→ Assignment: Having read the material, return every line of it exactly.

....................

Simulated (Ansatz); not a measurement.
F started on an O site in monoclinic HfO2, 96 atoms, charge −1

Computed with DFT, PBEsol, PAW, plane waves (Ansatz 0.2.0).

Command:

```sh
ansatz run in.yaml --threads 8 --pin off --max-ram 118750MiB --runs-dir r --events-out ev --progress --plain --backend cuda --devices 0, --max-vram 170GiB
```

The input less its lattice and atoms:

....................

→ Response box:
Simulated (Ansatz); not a measurement.
F started on an O site in monoclinic HfO2, 96 atoms, charge −1

Computed with DFT, PBEsol, PAW, plane waves (Ansatz 0.2.0).

Command:

```sh
ansatz run in.yaml --threads 8 --pin off --max-ram 118750MiB --runs-dir r --events-out ev --progress --plain --backend cuda --devices 0, --max-vram 170GiB
```

The input less its lattice and atoms:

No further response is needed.